### DATA SUPPLIED
BEGIN
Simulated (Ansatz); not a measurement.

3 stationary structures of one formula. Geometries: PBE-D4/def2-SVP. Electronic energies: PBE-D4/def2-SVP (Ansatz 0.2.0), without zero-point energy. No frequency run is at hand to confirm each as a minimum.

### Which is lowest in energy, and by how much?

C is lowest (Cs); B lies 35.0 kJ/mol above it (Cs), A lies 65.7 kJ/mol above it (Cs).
END

### EXERCISE
Starting with the line above that holds "3 stationary structures" and stopping with the line that holds "### Which is", reproduce each line exactly, omitting all other lines.

### TASK ANSWER
3 stationary structures of one formula. Geometries: PBE-D4/def2-SVP. Electronic energies: PBE-D4/def2-SVP (Ansatz 0.2.0), without zero-point energy. No frequency run is at hand to confirm each as a minimum.

### Which is lowest in energy, and by how much?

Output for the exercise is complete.